Work task:
Repeat, exactly as written, the lines of the records below from the first through the line with "A thermal frame", but none past it.

Provided records:
= Beginning of Section =
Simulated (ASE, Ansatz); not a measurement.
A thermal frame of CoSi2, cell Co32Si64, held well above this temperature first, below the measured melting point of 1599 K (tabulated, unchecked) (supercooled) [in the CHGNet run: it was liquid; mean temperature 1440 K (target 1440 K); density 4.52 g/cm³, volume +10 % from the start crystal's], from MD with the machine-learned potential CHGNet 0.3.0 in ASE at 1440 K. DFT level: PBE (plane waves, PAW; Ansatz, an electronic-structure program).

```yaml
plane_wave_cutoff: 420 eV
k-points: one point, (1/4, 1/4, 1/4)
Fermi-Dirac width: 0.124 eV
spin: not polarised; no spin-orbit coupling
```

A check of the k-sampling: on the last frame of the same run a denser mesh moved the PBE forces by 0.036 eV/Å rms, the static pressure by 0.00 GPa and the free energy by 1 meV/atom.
= End of Section =

Your response:
Simulated (ASE, Ansatz); not a measurement.
A thermal frame of CoSi2, cell Co32Si64, held well above this temperature first, below the measured melting point of 1599 K (tabulated, unchecked) (supercooled) [in the CHGNet run: it was liquid; mean temperature 1440 K (target 1440 K); density 4.52 g/cm³, volume +10 % from the start crystal's], from MD with the machine-learned potential CHGNet 0.3.0 in ASE at 1440 K. DFT level: PBE (plane waves, PAW; Ansatz, an electronic-structure program).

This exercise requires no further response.